___ SOURCE MATERIAL ___
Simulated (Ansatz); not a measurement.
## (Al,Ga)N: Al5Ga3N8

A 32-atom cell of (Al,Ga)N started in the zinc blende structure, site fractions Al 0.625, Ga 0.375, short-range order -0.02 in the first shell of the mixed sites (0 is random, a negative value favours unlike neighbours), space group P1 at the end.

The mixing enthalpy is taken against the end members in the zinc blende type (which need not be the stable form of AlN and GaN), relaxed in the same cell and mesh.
___

Return all of the data above verbatim.

## YOUR SOLUTION
Simulated (Ansatz); not a measurement.
## (Al,Ga)N: Al5Ga3N8

A 32-atom cell of (Al,Ga)N started in the zinc blende structure, site fractions Al 0.625, Ga 0.375, short-range order -0.02 in the first shell of the mixed sites (0 is random, a negative value favours unlike neighbours), space group P1 at the end.

The mixing enthalpy is taken against the end members in the zinc blende type (which need not be the stable form of AlN and GaN), relaxed in the same cell and mesh.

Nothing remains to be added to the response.